- WORK TASK: Locate the line bearing "Symmetry: Fm-3m, No." in the material below, then reproduce it and each following line up to and including the line bearing "## (2) Single point, PBEsol".

▼▼▼

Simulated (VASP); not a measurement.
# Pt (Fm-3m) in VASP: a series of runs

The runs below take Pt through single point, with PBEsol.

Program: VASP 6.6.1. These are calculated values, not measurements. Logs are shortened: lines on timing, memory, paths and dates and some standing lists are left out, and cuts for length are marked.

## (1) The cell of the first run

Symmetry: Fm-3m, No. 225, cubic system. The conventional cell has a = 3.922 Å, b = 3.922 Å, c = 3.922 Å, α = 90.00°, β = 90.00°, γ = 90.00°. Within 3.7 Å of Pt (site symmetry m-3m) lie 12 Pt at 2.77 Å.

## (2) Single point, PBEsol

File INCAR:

▲▲▲

- ANSWER SECTION:
Symmetry: Fm-3m, No. 225, cubic system. The conventional cell has a = 3.922 Å, b = 3.922 Å, c = 3.922 Å, α = 90.00°, β = 90.00°, γ = 90.00°. Within 3.7 Å of Pt (site symmetry m-3m) lie 12 Pt at 2.77 Å.

## (2) Single point, PBEsol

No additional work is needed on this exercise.